DATA SHOWN
=== Begin Enclosure ===

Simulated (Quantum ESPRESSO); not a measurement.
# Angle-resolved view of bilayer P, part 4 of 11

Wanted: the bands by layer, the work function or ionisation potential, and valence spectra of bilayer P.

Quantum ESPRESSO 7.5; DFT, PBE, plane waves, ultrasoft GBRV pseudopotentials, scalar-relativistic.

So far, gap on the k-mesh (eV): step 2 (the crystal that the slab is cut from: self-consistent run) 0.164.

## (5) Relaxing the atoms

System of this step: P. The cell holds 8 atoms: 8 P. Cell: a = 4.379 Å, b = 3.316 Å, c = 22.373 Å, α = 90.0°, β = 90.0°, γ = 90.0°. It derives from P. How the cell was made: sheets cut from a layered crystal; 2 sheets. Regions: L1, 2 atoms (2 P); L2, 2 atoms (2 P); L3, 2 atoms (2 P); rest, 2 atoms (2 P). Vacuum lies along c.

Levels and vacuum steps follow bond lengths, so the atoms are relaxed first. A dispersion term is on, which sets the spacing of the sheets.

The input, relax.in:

=== End Enclosure ===

WORK ORDER
Copy the records above, keeping each line identical.

EXERCISE RESPONSE
Simulated (Quantum ESPRESSO); not a measurement.
# Angle-resolved view of bilayer P, part 4 of 11

Wanted: the bands by layer, the work function or ionisation potential, and valence spectra of bilayer P.

Quantum ESPRESSO 7.5; DFT, PBE, plane waves, ultrasoft GBRV pseudopotentials, scalar-relativistic.

So far, gap on the k-mesh (eV): step 2 (the crystal that the slab is cut from: self-consistent run) 0.164.

## (5) Relaxing the atoms

System of this step: P. The cell holds 8 atoms: 8 P. Cell: a = 4.379 Å, b = 3.316 Å, c = 22.373 Å, α = 90.0°, β = 90.0°, γ = 90.0°. It derives from P. How the cell was made: sheets cut from a layered crystal; 2 sheets. Regions: L1, 2 atoms (2 P); L2, 2 atoms (2 P); L3, 2 atoms (2 P); rest, 2 atoms (2 P). Vacuum lies along c.

Levels and vacuum steps follow bond lengths, so the atoms are relaxed first. A dispersion term is on, which sets the spacing of the sheets.

The input, relax.in:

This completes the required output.